• Assigned task:
Beginning with the first line of the entries below, quote each line until you reach and include the line with "Symmetry: Cm, No.".

• Entries supplied:
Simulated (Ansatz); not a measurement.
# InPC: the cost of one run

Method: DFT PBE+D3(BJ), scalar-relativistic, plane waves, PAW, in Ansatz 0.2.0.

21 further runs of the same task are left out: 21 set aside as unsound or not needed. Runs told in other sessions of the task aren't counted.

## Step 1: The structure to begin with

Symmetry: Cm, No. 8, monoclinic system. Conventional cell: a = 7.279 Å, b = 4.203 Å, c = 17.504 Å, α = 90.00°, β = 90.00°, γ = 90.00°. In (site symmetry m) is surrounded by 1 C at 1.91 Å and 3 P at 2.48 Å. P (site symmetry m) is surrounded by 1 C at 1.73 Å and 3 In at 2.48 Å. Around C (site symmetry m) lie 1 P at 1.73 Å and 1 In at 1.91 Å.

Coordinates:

• Written reply:
Simulated (Ansatz); not a measurement.
# InPC: the cost of one run

Method: DFT PBE+D3(BJ), scalar-relativistic, plane waves, PAW, in Ansatz 0.2.0.

21 further runs of the same task are left out: 21 set aside as unsound or not needed. Runs told in other sessions of the task aren't counted.

## Step 1: The structure to begin with

Symmetry: Cm, No. 8, monoclinic system. Conventional cell: a = 7.279 Å, b = 4.203 Å, c = 17.504 Å, α = 90.00°, β = 90.00°, γ = 90.00°. In (site symmetry m) is surrounded by 1 C at 1.91 Å and 3 P at 2.48 Å. P (site symmetry m) is surrounded by 1 C at 1.73 Å and 3 In at 2.48 Å. Around C (site symmetry m) lie 1 P at 1.73 Å and 1 In at 1.91 Å.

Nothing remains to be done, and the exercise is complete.